START The data

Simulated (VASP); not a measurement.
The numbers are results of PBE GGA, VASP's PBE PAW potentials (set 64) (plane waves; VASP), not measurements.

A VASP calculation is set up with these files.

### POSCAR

END The data

◆ Work item
Please write out all the data above, exactly as it reads.

◆ Your response
Simulated (VASP); not a measurement.
The numbers are results of PBE GGA, VASP's PBE PAW potentials (set 64) (plane waves; VASP), not measurements.

A VASP calculation is set up with these files.

### POSCAR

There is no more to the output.